* [TASK ITEM]: Beginning with the line below that contains "- k-points at the start of the run: 10" and ending with the line that contains "1 | 11.58 |", copy every line exactly. Copy nothing else.

►

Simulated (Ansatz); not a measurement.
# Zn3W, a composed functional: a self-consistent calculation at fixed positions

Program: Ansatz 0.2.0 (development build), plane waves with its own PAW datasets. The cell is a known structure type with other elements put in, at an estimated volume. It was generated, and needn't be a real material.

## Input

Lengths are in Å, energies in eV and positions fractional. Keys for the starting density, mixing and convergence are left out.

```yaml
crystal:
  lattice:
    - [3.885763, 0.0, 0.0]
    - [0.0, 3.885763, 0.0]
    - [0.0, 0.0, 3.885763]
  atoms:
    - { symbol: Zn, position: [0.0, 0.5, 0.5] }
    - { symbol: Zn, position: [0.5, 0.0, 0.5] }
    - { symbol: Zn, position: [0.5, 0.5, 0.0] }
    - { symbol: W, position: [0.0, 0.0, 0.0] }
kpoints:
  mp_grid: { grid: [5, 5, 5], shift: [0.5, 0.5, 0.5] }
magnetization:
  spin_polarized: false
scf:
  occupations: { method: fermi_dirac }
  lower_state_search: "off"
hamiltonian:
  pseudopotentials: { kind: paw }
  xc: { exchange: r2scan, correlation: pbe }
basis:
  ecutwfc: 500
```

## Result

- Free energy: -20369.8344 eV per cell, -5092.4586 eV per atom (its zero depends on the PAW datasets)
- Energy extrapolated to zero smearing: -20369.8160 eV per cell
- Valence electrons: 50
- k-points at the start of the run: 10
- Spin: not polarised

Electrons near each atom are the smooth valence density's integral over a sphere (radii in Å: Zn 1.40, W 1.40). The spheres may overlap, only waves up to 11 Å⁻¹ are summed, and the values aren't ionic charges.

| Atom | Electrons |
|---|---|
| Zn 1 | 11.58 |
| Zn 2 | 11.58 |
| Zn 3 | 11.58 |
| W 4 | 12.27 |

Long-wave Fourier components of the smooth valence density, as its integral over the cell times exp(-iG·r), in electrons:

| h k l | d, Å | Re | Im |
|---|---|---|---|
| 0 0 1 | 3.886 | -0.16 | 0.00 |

◄

* [EXERCISE RESULT]:
- k-points at the start of the run: 10
- Spin: not polarised

Electrons near each atom are the smooth valence density's integral over a sphere (radii in Å: Zn 1.40, W 1.40). The spheres may overlap, only waves up to 11 Å⁻¹ are summed, and the values aren't ionic charges.

| Atom | Electrons |
|---|---|
| Zn 1 | 11.58 |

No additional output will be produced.